Work item => Transcribe only part of the material below: the lines from the one containing "zero (an odd" through the one containing "1.905 eV/Å.", inclusive, exactly as written.

---------------

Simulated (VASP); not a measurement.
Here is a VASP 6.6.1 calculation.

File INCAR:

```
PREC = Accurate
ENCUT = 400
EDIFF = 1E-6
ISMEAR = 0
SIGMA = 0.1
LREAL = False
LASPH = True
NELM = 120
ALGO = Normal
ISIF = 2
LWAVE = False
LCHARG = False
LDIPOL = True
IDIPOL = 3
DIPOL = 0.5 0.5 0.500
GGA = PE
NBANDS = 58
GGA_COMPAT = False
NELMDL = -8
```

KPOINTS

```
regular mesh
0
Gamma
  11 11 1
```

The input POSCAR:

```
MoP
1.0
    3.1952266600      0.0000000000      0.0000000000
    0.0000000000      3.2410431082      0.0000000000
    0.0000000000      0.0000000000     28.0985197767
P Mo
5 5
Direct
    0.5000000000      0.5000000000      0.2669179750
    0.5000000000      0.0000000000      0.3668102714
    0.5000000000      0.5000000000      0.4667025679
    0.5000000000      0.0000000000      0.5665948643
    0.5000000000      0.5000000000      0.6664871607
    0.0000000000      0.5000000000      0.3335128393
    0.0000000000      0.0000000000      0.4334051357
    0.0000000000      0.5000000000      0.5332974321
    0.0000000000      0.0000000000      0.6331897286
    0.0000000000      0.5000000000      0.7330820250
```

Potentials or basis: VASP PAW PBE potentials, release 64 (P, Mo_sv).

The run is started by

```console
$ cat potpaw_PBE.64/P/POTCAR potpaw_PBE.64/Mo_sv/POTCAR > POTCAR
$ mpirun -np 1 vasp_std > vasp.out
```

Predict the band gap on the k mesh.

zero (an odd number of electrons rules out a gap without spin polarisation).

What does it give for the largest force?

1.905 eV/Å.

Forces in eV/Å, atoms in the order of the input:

---------------

Answer space =>
zero (an odd number of electrons rules out a gap without spin polarisation).

What does it give for the largest force?

1.905 eV/Å.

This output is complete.